◆ ◆ ◆ ◆ ◆ ◆ ◆
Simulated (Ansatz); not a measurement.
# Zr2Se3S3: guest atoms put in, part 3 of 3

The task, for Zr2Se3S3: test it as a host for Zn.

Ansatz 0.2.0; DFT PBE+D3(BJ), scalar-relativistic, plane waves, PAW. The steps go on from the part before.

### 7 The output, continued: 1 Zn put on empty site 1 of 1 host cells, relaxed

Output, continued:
◆ ◆ ◆ ◆ ◆ ◆ ◆

Assignment:
Exactly as they stand, please print the lines from the first line of the records above down to the line that includes "### 7 The output, continued: 1", both of those included and no others.

Exercise solution:
Simulated (Ansatz); not a measurement.
# Zr2Se3S3: guest atoms put in, part 3 of 3

The task, for Zr2Se3S3: test it as a host for Zn.

Ansatz 0.2.0; DFT PBE+D3(BJ), scalar-relativistic, plane waves, PAW. The steps go on from the part before.

### 7 The output, continued: 1 Zn put on empty site 1 of 1 host cells, relaxed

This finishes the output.